_Assignment_:
Could you write out the lines below exactly, beginning with the first and finishing with the one that contains "Model: ion-association model, phreeqc.dat, run"?

*** Records shown Section Begins ***

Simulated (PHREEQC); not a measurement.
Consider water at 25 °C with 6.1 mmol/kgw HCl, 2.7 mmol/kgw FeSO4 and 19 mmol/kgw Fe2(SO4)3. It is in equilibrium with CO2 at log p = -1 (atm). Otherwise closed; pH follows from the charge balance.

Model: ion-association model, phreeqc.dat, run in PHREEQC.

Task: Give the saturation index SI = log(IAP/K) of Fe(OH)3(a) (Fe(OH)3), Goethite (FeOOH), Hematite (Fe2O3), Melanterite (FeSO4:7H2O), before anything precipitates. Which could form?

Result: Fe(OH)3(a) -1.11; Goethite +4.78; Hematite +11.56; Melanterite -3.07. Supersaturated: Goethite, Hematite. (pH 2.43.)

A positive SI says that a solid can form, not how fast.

*** Records shown Section Ends ***

_Expected answer_:
Simulated (PHREEQC); not a measurement.
Consider water at 25 °C with 6.1 mmol/kgw HCl, 2.7 mmol/kgw FeSO4 and 19 mmol/kgw Fe2(SO4)3. It is in equilibrium with CO2 at log p = -1 (atm). Otherwise closed; pH follows from the charge balance.

Model: ion-association model, phreeqc.dat, run in PHREEQC.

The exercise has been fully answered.